*** Record excerpts Section Begins ***
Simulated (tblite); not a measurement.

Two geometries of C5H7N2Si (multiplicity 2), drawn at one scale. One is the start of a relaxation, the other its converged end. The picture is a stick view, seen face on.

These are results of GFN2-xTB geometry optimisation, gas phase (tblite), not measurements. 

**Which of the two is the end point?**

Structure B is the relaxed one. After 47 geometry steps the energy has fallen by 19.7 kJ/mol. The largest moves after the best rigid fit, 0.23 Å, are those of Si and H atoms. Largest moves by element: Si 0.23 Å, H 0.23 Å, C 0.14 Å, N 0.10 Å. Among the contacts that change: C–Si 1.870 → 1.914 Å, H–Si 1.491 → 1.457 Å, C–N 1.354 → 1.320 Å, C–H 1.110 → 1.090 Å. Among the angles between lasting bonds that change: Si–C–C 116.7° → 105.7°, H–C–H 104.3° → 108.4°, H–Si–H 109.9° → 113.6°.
*** Record excerpts Section Ends ***

Work instruction: In the answer, give the lines from the first line of the data through the line with "the end point?**", exactly as they appear and with no additions.

Exercise result:
Simulated (tblite); not a measurement.

Two geometries of C5H7N2Si (multiplicity 2), drawn at one scale. One is the start of a relaxation, the other its converged end. The picture is a stick view, seen face on.

These are results of GFN2-xTB geometry optimisation, gas phase (tblite), not measurements. 

**Which of the two is the end point?**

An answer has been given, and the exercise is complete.